+--
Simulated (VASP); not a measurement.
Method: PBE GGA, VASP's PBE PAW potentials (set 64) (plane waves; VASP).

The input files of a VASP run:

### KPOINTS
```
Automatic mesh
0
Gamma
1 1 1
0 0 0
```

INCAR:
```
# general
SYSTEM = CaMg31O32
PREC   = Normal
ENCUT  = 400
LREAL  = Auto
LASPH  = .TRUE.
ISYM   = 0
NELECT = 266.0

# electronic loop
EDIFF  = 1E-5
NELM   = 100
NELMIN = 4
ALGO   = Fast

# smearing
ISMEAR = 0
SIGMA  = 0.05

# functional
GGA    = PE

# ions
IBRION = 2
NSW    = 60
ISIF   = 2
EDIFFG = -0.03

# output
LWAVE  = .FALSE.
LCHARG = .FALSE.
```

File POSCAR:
+--

* Work request *
Line by line, transcribe the material exactly.

* Answer box *
Simulated (VASP); not a measurement.
Method: PBE GGA, VASP's PBE PAW potentials (set 64) (plane waves; VASP).

The input files of a VASP run:

### KPOINTS
```
Automatic mesh
0
Gamma
1 1 1
0 0 0
```

INCAR:
```
# general
SYSTEM = CaMg31O32
PREC   = Normal
ENCUT  = 400
LREAL  = Auto
LASPH  = .TRUE.
ISYM   = 0
NELECT = 266.0

# electronic loop
EDIFF  = 1E-5
NELM   = 100
NELMIN = 4
ALGO   = Fast

# smearing
ISMEAR = 0
SIGMA  = 0.05

# functional
GGA    = PE

# ions
IBRION = 2
NSW    = 60
ISIF   = 2
EDIFFG = -0.03

# output
LWAVE  = .FALSE.
LCHARG = .FALSE.
```

File POSCAR:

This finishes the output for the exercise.